○ ○ ○ ○

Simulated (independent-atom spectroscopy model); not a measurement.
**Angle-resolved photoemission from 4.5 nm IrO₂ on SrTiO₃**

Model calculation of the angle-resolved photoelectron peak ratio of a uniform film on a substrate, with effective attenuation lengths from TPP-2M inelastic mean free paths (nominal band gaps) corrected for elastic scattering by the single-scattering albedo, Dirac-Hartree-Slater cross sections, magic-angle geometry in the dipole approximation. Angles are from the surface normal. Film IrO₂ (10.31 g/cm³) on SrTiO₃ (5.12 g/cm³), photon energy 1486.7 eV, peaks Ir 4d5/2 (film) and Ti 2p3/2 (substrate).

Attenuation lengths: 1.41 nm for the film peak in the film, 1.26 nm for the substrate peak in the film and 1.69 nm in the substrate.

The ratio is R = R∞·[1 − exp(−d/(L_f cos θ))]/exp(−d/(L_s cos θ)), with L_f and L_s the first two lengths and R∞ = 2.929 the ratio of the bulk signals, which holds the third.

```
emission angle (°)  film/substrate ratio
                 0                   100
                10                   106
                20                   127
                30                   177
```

○ ○ ○ ○

Requirement:
Output the material above in full. Change nothing.

Task response:
Simulated (independent-atom spectroscopy model); not a measurement.
**Angle-resolved photoemission from 4.5 nm IrO₂ on SrTiO₃**

Model calculation of the angle-resolved photoelectron peak ratio of a uniform film on a substrate, with effective attenuation lengths from TPP-2M inelastic mean free paths (nominal band gaps) corrected for elastic scattering by the single-scattering albedo, Dirac-Hartree-Slater cross sections, magic-angle geometry in the dipole approximation. Angles are from the surface normal. Film IrO₂ (10.31 g/cm³) on SrTiO₃ (5.12 g/cm³), photon energy 1486.7 eV, peaks Ir 4d5/2 (film) and Ti 2p3/2 (substrate).

Attenuation lengths: 1.41 nm for the film peak in the film, 1.26 nm for the substrate peak in the film and 1.69 nm in the substrate.

The ratio is R = R∞·[1 − exp(−d/(L_f cos θ))]/exp(−d/(L_s cos θ)), with L_f and L_s the first two lengths and R∞ = 2.929 the ratio of the bulk signals, which holds the third.

```
emission angle (°)  film/substrate ratio
                 0                   100
                10                   106
                20                   127
                30                   177
```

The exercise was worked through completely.